Go to the line containing "Plane-wave DFT in" in the records below and print it and every following line exactly, on through the line containing "Task: Work out the reaction energy at 0 K.", then stop.

************

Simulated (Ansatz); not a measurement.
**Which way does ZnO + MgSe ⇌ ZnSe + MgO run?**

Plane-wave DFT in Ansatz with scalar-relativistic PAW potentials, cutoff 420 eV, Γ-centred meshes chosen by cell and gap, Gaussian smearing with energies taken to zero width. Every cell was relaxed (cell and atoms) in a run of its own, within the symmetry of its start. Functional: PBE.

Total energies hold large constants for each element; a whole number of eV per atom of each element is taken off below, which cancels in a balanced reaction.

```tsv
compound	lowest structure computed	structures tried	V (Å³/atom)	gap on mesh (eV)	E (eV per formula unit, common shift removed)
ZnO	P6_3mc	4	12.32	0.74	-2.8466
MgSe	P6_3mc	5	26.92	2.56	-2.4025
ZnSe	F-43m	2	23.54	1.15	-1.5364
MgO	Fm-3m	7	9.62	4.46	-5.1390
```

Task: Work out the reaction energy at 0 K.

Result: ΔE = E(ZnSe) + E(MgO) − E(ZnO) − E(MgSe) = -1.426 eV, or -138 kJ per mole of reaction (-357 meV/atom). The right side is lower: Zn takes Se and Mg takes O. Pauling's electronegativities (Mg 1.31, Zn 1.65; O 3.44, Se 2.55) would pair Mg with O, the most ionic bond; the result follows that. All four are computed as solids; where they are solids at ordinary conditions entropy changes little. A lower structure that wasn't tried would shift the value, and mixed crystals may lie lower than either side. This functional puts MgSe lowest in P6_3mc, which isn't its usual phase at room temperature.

************

• Reply:
Plane-wave DFT in Ansatz with scalar-relativistic PAW potentials, cutoff 420 eV, Γ-centred meshes chosen by cell and gap, Gaussian smearing with energies taken to zero width. Every cell was relaxed (cell and atoms) in a run of its own, within the symmetry of its start. Functional: PBE.

Total energies hold large constants for each element; a whole number of eV per atom of each element is taken off below, which cancels in a balanced reaction.

```tsv
compound	lowest structure computed	structures tried	V (Å³/atom)	gap on mesh (eV)	E (eV per formula unit, common shift removed)
ZnO	P6_3mc	4	12.32	0.74	-2.8466
MgSe	P6_3mc	5	26.92	2.56	-2.4025
ZnSe	F-43m	2	23.54	1.15	-1.5364
MgO	Fm-3m	7	9.62	4.46	-5.1390
```

Task: Work out the reaction energy at 0 K.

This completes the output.